*** DATA Section Begins ***

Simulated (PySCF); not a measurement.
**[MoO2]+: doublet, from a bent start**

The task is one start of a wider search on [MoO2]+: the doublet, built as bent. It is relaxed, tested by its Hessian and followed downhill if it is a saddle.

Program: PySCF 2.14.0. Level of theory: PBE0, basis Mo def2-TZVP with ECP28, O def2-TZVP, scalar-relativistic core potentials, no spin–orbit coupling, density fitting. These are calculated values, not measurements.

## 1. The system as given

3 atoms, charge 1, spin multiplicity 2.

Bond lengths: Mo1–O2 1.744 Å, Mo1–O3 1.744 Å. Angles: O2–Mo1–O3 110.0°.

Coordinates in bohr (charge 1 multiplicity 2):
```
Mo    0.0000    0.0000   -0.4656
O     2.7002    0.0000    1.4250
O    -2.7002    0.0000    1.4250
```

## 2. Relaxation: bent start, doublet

*** DATA Section Ends ***

BRIEF: Copy out all of the records shown above exactly.

RESPONSE:
Simulated (PySCF); not a measurement.
**[MoO2]+: doublet, from a bent start**

The task is one start of a wider search on [MoO2]+: the doublet, built as bent. It is relaxed, tested by its Hessian and followed downhill if it is a saddle.

Program: PySCF 2.14.0. Level of theory: PBE0, basis Mo def2-TZVP with ECP28, O def2-TZVP, scalar-relativistic core potentials, no spin–orbit coupling, density fitting. These are calculated values, not measurements.

## 1. The system as given

3 atoms, charge 1, spin multiplicity 2.

Bond lengths: Mo1–O2 1.744 Å, Mo1–O3 1.744 Å. Angles: O2–Mo1–O3 110.0°.

Coordinates in bohr (charge 1 multiplicity 2):
```
Mo    0.0000    0.0000   -0.4656
O     2.7002    0.0000    1.4250
O    -2.7002    0.0000    1.4250
```

## 2. Relaxation: bent start, doublet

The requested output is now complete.